- WORK REQUEST
A word-for-word printout of the whole listing is needed.

Start of SOURCE DATA

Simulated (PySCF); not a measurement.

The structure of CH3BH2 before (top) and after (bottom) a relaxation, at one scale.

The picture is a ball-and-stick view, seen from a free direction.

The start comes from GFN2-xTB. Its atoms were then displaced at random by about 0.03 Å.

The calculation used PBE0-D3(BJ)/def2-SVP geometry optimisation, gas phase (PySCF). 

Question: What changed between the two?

End of SOURCE DATA

- TASK ANSWER
Simulated (PySCF); not a measurement.

The structure of CH3BH2 before (top) and after (bottom) a relaxation, at one scale.

The picture is a ball-and-stick view, seen from a free direction.

The start comes from GFN2-xTB. Its atoms were then displaced at random by about 0.03 Å.

The calculation used PBE0-D3(BJ)/def2-SVP geometry optimisation, gas phase (PySCF). 

Question: What changed between the two?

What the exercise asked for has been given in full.